• [WORK INSTRUCTION]:
As the lines appear below, please set them down exactly, starting at the first and finishing with the one containing "The gap jumps".

• [DATA TO EXAMINE]:
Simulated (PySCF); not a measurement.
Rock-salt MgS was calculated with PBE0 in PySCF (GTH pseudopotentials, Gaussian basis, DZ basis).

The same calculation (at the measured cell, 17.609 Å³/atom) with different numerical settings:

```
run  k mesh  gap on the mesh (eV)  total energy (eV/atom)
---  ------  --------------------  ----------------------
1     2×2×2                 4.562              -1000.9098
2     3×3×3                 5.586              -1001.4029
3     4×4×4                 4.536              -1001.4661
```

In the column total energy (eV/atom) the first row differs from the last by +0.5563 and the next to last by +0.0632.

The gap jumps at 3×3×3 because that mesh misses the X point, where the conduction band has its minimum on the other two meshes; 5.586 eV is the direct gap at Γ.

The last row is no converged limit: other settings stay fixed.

• [RESULT]:
Simulated (PySCF); not a measurement.
Rock-salt MgS was calculated with PBE0 in PySCF (GTH pseudopotentials, Gaussian basis, DZ basis).

The same calculation (at the measured cell, 17.609 Å³/atom) with different numerical settings:

```
run  k mesh  gap on the mesh (eV)  total energy (eV/atom)
---  ------  --------------------  ----------------------
1     2×2×2                 4.562              -1000.9098
2     3×3×3                 5.586              -1001.4029
3     4×4×4                 4.536              -1001.4661
```

In the column total energy (eV/atom) the first row differs from the last by +0.5563 and the next to last by +0.0632.

The gap jumps at 3×3×3 because that mesh misses the X point, where the conduction band has its minimum on the other two meshes; 5.586 eV is the direct gap at Γ.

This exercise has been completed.